* WORK REQUEST *
Transcribe each line of the material with no alterations.

* RECORD EXCERPTS *
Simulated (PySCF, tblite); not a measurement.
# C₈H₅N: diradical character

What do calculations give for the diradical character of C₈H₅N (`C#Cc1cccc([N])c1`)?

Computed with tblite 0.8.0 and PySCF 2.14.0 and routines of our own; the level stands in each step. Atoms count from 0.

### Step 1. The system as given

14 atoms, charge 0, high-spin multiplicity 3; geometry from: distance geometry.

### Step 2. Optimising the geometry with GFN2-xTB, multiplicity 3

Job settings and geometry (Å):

* WORKED SOLUTION *
Simulated (PySCF, tblite); not a measurement.
# C₈H₅N: diradical character

What do calculations give for the diradical character of C₈H₅N (`C#Cc1cccc([N])c1`)?

Computed with tblite 0.8.0 and PySCF 2.14.0 and routines of our own; the level stands in each step. Atoms count from 0.

### Step 1. The system as given

14 atoms, charge 0, high-spin multiplicity 3; geometry from: distance geometry.

### Step 2. Optimising the geometry with GFN2-xTB, multiplicity 3

Job settings and geometry (Å):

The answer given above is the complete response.